==*==

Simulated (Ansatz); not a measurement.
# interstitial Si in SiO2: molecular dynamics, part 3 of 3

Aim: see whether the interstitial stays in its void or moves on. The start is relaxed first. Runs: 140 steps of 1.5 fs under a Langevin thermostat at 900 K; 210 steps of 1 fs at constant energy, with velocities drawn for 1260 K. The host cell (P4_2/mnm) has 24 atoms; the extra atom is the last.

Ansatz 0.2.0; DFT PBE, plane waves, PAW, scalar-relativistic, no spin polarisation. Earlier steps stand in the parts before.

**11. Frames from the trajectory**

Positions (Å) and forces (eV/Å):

==*==

Take each record above and return it verbatim.

RESULT →
Simulated (Ansatz); not a measurement.
# interstitial Si in SiO2: molecular dynamics, part 3 of 3

Aim: see whether the interstitial stays in its void or moves on. The start is relaxed first. Runs: 140 steps of 1.5 fs under a Langevin thermostat at 900 K; 210 steps of 1 fs at constant energy, with velocities drawn for 1260 K. The host cell (P4_2/mnm) has 24 atoms; the extra atom is the last.

Ansatz 0.2.0; DFT PBE, plane waves, PAW, scalar-relativistic, no spin polarisation. Earlier steps stand in the parts before.

**11. Frames from the trajectory**

Positions (Å) and forces (eV/Å):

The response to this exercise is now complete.